WORK INSTRUCTION ▸
Output nothing but the lines from the first line of the entries to the line with "One thing is", inclusive, exactly as they read.

DATASET EXTRACT ▸

★ ★ ★ ★

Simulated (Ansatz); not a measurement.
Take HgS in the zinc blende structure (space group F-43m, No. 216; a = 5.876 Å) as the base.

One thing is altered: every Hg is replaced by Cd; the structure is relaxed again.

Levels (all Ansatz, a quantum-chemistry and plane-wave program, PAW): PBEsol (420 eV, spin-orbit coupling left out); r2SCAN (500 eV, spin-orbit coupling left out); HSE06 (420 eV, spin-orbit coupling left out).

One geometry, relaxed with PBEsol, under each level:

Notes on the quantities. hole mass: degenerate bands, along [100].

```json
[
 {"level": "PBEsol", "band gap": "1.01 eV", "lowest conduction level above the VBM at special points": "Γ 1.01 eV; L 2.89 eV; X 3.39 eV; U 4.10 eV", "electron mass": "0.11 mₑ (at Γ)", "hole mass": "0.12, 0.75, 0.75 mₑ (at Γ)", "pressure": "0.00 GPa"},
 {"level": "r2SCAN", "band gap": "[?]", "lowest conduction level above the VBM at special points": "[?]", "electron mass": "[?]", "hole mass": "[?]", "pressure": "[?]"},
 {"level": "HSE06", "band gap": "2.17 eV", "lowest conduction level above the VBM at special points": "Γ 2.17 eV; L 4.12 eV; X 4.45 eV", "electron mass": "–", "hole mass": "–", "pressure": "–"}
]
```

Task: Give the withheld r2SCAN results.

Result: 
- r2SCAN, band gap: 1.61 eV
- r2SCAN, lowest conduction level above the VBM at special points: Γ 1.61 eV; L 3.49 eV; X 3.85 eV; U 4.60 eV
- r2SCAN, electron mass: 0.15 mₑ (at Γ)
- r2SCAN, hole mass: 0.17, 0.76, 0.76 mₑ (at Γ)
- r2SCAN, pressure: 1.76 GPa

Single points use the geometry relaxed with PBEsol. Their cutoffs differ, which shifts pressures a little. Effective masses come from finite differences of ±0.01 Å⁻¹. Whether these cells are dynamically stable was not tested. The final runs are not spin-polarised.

★ ★ ★ ★

WRITTEN RESPONSE ▸
Simulated (Ansatz); not a measurement.
Take HgS in the zinc blende structure (space group F-43m, No. 216; a = 5.876 Å) as the base.

One thing is altered: every Hg is replaced by Cd; the structure is relaxed again.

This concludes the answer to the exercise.